Of the entries below, return only those lines from the line with "One change: A, InSi₂H₇O₂" to the line with "on the effect?", exactly, both included.

** SOURCE INFORMATION follows **

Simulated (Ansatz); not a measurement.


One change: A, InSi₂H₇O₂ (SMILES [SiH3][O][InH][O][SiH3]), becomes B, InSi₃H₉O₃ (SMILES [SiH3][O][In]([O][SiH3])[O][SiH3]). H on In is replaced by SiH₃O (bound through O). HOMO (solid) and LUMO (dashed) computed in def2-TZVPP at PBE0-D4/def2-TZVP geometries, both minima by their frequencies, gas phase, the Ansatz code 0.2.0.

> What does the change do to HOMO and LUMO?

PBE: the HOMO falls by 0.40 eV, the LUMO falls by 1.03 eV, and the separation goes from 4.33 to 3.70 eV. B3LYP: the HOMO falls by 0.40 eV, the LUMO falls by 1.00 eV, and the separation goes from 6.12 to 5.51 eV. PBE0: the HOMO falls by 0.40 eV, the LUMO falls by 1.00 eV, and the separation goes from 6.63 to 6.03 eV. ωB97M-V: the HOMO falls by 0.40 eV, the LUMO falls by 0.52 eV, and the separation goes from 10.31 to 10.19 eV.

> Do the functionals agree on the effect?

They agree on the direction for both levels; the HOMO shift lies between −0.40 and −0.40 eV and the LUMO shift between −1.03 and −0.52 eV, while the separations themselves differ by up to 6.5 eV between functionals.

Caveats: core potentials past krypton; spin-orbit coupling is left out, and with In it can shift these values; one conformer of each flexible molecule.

** End of SOURCE INFORMATION **

## RESPONSE
One change: A, InSi₂H₇O₂ (SMILES [SiH3][O][InH][O][SiH3]), becomes B, InSi₃H₉O₃ (SMILES [SiH3][O][In]([O][SiH3])[O][SiH3]). H on In is replaced by SiH₃O (bound through O). HOMO (solid) and LUMO (dashed) computed in def2-TZVPP at PBE0-D4/def2-TZVP geometries, both minima by their frequencies, gas phase, the Ansatz code 0.2.0.

> What does the change do to HOMO and LUMO?

PBE: the HOMO falls by 0.40 eV, the LUMO falls by 1.03 eV, and the separation goes from 4.33 to 3.70 eV. B3LYP: the HOMO falls by 0.40 eV, the LUMO falls by 1.00 eV, and the separation goes from 6.12 to 5.51 eV. PBE0: the HOMO falls by 0.40 eV, the LUMO falls by 1.00 eV, and the separation goes from 6.63 to 6.03 eV. ωB97M-V: the HOMO falls by 0.40 eV, the LUMO falls by 0.52 eV, and the separation goes from 10.31 to 10.19 eV.

> Do the functionals agree on the effect?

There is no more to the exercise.